ASSIGNED TASK:
Word for word, restate the entries below from their first line through the line that contains "Program: Ansatz 0.2.0, Quantum".

MATERIAL PROVIDED:
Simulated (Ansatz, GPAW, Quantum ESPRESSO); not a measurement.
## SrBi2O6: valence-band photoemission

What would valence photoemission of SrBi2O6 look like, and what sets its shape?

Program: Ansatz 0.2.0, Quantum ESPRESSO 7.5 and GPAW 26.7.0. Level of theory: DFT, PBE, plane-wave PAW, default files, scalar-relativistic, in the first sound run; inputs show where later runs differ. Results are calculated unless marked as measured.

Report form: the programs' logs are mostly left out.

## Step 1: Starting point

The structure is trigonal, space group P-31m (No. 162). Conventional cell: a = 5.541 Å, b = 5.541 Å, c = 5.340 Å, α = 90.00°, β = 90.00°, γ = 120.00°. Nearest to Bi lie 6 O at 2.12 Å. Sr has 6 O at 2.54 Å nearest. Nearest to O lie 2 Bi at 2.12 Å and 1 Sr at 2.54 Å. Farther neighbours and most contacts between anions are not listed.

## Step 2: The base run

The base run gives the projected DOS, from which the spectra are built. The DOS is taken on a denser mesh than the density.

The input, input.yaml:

RESULT:
Simulated (Ansatz, GPAW, Quantum ESPRESSO); not a measurement.
## SrBi2O6: valence-band photoemission

What would valence photoemission of SrBi2O6 look like, and what sets its shape?

Program: Ansatz 0.2.0, Quantum ESPRESSO 7.5 and GPAW 26.7.0. Level of theory: DFT, PBE, plane-wave PAW, default files, scalar-relativistic, in the first sound run; inputs show where later runs differ. Results are calculated unless marked as measured.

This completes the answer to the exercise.